::::::::::
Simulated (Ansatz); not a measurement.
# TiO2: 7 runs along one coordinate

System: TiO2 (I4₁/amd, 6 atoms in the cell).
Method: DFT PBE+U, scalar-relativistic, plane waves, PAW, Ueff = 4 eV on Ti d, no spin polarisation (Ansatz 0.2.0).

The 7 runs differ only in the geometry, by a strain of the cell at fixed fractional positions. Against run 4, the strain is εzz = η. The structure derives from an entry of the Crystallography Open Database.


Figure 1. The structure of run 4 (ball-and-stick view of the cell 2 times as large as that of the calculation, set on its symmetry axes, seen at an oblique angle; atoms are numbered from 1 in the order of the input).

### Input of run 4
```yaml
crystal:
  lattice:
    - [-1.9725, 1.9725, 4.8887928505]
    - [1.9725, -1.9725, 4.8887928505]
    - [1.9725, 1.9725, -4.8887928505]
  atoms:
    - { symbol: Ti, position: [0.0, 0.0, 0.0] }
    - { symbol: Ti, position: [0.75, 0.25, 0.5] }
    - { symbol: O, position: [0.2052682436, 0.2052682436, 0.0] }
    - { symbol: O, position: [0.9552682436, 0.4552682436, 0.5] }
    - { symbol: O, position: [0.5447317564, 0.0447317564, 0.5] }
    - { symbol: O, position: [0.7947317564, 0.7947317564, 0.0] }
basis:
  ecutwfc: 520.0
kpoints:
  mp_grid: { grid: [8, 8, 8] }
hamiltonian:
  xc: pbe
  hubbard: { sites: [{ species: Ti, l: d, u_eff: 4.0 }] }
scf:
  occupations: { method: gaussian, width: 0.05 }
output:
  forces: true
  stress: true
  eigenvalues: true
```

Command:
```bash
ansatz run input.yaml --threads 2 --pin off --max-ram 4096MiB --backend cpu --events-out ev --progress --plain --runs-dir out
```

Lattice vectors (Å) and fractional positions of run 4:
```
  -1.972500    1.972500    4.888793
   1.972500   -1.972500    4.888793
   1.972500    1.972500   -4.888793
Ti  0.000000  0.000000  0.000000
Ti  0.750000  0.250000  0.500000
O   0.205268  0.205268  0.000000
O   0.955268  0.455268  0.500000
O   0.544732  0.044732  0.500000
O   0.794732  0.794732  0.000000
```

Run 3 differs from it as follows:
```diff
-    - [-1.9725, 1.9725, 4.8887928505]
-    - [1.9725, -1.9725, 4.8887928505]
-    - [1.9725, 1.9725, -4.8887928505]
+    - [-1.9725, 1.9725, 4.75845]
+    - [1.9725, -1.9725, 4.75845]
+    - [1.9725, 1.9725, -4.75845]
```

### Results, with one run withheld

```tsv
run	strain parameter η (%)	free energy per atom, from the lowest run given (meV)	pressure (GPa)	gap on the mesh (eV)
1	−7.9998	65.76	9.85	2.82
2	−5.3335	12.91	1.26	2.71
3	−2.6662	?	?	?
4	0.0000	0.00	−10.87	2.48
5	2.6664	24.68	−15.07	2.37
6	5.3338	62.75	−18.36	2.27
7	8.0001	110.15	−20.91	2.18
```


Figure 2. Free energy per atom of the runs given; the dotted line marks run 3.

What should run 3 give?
::::::::::

* **ACTIVITY**
Please give back the records exactly as written, beginning at the first line and including the line that holds "Method: DFT PBE+U, scalar-relativistic, plane" as the last.

* **RESPONSE AREA**
Simulated (Ansatz); not a measurement.
# TiO2: 7 runs along one coordinate

System: TiO2 (I4₁/amd, 6 atoms in the cell).
Method: DFT PBE+U, scalar-relativistic, plane waves, PAW, Ueff = 4 eV on Ti d, no spin polarisation (Ansatz 0.2.0).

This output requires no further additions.